→ Activity
Repeat exactly, please, the opening lines of the data below, through and including the line where "The results are computed with CP2K 2026.2." sits.

→ Dataset extract
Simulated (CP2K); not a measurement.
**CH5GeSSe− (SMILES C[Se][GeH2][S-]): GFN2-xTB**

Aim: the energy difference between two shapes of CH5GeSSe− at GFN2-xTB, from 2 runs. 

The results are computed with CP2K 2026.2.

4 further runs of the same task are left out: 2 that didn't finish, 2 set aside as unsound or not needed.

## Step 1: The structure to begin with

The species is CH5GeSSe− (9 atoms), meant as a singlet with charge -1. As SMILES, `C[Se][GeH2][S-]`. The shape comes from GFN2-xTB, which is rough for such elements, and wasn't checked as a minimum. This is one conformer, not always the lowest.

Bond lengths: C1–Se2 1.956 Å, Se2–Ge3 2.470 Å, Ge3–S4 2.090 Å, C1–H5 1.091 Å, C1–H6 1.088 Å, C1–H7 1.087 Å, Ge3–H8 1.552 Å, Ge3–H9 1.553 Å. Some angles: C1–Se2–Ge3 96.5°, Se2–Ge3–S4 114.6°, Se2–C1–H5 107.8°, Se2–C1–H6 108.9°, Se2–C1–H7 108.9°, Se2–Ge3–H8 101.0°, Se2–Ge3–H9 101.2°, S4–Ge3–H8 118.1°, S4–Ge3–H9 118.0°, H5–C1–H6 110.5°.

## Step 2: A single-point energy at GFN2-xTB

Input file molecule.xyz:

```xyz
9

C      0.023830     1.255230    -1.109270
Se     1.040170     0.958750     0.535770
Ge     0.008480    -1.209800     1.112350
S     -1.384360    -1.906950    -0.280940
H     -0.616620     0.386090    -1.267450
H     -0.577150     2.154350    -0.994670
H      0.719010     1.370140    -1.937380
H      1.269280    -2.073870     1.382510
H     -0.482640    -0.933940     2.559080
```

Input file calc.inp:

→ Task solution
Simulated (CP2K); not a measurement.
**CH5GeSSe− (SMILES C[Se][GeH2][S-]): GFN2-xTB**

Aim: the energy difference between two shapes of CH5GeSSe− at GFN2-xTB, from 2 runs. 

The results are computed with CP2K 2026.2.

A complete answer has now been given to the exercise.